── Data for analysis ──

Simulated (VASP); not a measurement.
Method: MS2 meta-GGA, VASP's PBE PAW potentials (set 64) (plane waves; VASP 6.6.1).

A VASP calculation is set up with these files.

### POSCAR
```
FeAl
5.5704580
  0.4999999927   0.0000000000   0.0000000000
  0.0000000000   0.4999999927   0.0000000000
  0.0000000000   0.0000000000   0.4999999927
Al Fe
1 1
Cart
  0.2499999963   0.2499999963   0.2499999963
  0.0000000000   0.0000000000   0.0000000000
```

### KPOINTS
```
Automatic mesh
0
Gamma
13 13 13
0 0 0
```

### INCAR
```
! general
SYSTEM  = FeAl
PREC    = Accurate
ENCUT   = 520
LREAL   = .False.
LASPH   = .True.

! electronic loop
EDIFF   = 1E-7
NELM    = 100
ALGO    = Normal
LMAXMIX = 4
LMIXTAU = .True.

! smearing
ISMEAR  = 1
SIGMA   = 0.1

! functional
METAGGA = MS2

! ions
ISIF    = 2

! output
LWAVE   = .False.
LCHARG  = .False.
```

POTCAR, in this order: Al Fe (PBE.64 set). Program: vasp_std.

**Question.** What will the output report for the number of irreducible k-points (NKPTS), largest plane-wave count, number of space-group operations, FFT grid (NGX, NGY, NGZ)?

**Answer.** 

───

-- Assignment --
Your response should hold the lines from the first line of the entries above through the line with "(NGX, NGY, NGZ)?", each retyped exactly, and nothing else.

-- Task answer --
Simulated (VASP); not a measurement.
Method: MS2 meta-GGA, VASP's PBE PAW potentials (set 64) (plane waves; VASP 6.6.1).

A VASP calculation is set up with these files.

### POSCAR
```
FeAl
5.5704580
  0.4999999927   0.0000000000   0.0000000000
  0.0000000000   0.4999999927   0.0000000000
  0.0000000000   0.0000000000   0.4999999927
Al Fe
1 1
Cart
  0.2499999963   0.2499999963   0.2499999963
  0.0000000000   0.0000000000   0.0000000000
```

### KPOINTS
```
Automatic mesh
0
Gamma
13 13 13
0 0 0
```

### INCAR
```
! general
SYSTEM  = FeAl
PREC    = Accurate
ENCUT   = 520
LREAL   = .False.
LASPH   = .True.

! electronic loop
EDIFF   = 1E-7
NELM    = 100
ALGO    = Normal
LMAXMIX = 4
LMIXTAU = .True.

! smearing
ISMEAR  = 1
SIGMA   = 0.1

! functional
METAGGA = MS2

! ions
ISIF    = 2

! output
LWAVE   = .False.
LCHARG  = .False.
```

POTCAR, in this order: Al Fe (PBE.64 set). Program: vasp_std.

**Question.** What will the output report for the number of irreducible k-points (NKPTS), largest plane-wave count, number of space-group operations, FFT grid (NGX, NGY, NGZ)?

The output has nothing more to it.